▶ [ENTRIES SUPPLIED]:
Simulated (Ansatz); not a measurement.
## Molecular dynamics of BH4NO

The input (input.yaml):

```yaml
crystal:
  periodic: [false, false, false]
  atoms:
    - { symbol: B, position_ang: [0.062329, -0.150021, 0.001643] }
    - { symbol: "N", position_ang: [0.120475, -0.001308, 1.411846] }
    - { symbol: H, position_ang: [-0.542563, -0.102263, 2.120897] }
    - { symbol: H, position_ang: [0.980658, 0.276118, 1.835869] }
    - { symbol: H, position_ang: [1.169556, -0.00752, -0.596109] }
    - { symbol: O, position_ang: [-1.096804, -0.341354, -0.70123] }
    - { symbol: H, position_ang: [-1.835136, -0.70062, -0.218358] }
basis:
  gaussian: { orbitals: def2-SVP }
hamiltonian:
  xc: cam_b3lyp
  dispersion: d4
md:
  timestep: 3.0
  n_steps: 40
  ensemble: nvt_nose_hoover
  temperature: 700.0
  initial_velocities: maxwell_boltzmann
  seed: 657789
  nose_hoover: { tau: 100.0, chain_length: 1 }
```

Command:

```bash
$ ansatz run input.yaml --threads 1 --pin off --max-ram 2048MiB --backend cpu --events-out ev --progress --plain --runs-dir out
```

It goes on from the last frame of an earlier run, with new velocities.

▶ [EXERCISE]: Set down every entry once more, exactly as it was written above.

▶ [EXPECTED ANSWER]:
Simulated (Ansatz); not a measurement.
## Molecular dynamics of BH4NO

The input (input.yaml):

```yaml
crystal:
  periodic: [false, false, false]
  atoms:
    - { symbol: B, position_ang: [0.062329, -0.150021, 0.001643] }
    - { symbol: "N", position_ang: [0.120475, -0.001308, 1.411846] }
    - { symbol: H, position_ang: [-0.542563, -0.102263, 2.120897] }
    - { symbol: H, position_ang: [0.980658, 0.276118, 1.835869] }
    - { symbol: H, position_ang: [1.169556, -0.00752, -0.596109] }
    - { symbol: O, position_ang: [-1.096804, -0.341354, -0.70123] }
    - { symbol: H, position_ang: [-1.835136, -0.70062, -0.218358] }
basis:
  gaussian: { orbitals: def2-SVP }
hamiltonian:
  xc: cam_b3lyp
  dispersion: d4
md:
  timestep: 3.0
  n_steps: 40
  ensemble: nvt_nose_hoover
  temperature: 700.0
  initial_velocities: maxwell_boltzmann
  seed: 657789
  nose_hoover: { tau: 100.0, chain_length: 1 }
```

Command:

```bash
$ ansatz run input.yaml --threads 1 --pin off --max-ram 2048MiB --backend cpu --events-out ev --progress --plain --runs-dir out
```

It goes on from the last frame of an earlier run, with new velocities.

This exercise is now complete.